Segment Start: Provided records

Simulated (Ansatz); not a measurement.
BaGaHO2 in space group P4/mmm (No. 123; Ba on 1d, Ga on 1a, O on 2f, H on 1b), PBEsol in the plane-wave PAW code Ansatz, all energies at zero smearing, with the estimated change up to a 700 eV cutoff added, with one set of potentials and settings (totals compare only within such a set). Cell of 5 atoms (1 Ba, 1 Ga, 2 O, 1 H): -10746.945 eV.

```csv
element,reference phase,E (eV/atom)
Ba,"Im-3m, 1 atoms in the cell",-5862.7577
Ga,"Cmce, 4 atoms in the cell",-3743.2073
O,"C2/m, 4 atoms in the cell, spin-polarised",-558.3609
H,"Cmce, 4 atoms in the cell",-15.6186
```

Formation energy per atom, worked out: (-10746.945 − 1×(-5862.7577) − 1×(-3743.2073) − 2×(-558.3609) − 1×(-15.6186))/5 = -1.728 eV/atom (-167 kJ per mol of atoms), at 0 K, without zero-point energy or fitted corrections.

Segment End: Provided records

Everything from the first line of the records through the line containing "BaGaHO2 in space" is to be set down exactly, while later lines are left out.

Simulated (Ansatz); not a measurement.
BaGaHO2 in space group P4/mmm (No. 123; Ba on 1d, Ga on 1a, O on 2f, H on 1b), PBEsol in the plane-wave PAW code Ansatz, all energies at zero smearing, with the estimated change up to a 700 eV cutoff added, with one set of potentials and settings (totals compare only within such a set). Cell of 5 atoms (1 Ba, 1 Ga, 2 O, 1 H): -10746.945 eV.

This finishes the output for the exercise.